Assigned task: In the data that follows, find the line with "Tight run (finer"; transcribe it, every later line up to the one with "The count of", and that line as well, exactly and with no others.

Record set:
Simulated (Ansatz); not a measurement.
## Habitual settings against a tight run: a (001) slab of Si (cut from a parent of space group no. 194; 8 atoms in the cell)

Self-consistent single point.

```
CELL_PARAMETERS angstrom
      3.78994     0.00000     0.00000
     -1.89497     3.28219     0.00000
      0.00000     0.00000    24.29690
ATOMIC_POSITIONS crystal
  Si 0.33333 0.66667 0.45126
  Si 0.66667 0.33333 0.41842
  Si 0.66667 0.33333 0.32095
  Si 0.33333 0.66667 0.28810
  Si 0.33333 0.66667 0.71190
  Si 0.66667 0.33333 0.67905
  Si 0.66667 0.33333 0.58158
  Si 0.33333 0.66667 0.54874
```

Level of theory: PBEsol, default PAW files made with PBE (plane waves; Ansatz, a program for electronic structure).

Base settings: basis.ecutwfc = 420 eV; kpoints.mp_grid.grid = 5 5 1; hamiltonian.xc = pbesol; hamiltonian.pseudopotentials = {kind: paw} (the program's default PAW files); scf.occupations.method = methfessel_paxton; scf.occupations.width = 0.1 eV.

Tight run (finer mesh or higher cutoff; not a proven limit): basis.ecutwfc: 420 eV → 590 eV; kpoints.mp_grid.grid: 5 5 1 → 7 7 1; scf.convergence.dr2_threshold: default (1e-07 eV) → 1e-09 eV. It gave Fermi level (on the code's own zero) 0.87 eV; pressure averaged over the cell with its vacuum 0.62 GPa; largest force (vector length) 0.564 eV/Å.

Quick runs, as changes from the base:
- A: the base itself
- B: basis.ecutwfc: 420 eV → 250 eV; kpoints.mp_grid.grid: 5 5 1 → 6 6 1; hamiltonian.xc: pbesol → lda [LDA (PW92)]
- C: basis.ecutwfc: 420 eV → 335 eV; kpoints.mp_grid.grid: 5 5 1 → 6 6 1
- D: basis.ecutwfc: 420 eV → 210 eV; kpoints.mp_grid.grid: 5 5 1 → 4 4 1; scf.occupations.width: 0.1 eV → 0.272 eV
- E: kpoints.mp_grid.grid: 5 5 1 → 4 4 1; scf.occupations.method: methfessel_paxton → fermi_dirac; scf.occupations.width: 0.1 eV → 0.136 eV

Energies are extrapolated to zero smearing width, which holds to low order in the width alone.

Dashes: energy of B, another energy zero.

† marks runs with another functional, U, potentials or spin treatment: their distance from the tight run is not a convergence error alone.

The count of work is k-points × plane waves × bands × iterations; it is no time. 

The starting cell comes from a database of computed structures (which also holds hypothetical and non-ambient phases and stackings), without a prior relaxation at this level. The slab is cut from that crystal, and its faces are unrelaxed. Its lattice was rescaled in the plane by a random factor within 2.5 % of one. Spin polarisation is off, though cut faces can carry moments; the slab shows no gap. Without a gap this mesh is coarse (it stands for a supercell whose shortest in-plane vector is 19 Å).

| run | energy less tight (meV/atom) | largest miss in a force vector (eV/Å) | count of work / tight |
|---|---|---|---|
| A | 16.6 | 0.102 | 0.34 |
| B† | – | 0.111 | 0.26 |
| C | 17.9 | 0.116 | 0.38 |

Written solution:
Tight run (finer mesh or higher cutoff; not a proven limit): basis.ecutwfc: 420 eV → 590 eV; kpoints.mp_grid.grid: 5 5 1 → 7 7 1; scf.convergence.dr2_threshold: default (1e-07 eV) → 1e-09 eV. It gave Fermi level (on the code's own zero) 0.87 eV; pressure averaged over the cell with its vacuum 0.62 GPa; largest force (vector length) 0.564 eV/Å.

Quick runs, as changes from the base:
- A: the base itself
- B: basis.ecutwfc: 420 eV → 250 eV; kpoints.mp_grid.grid: 5 5 1 → 6 6 1; hamiltonian.xc: pbesol → lda [LDA (PW92)]
- C: basis.ecutwfc: 420 eV → 335 eV; kpoints.mp_grid.grid: 5 5 1 → 6 6 1
- D: basis.ecutwfc: 420 eV → 210 eV; kpoints.mp_grid.grid: 5 5 1 → 4 4 1; scf.occupations.width: 0.1 eV → 0.272 eV
- E: kpoints.mp_grid.grid: 5 5 1 → 4 4 1; scf.occupations.method: methfessel_paxton → fermi_dirac; scf.occupations.width: 0.1 eV → 0.136 eV

Energies are extrapolated to zero smearing width, which holds to low order in the width alone.

Dashes: energy of B, another energy zero.

† marks runs with another functional, U, potentials or spin treatment: their distance from the tight run is not a convergence error alone.

The count of work is k-points × plane waves × bands × iterations; it is no time. 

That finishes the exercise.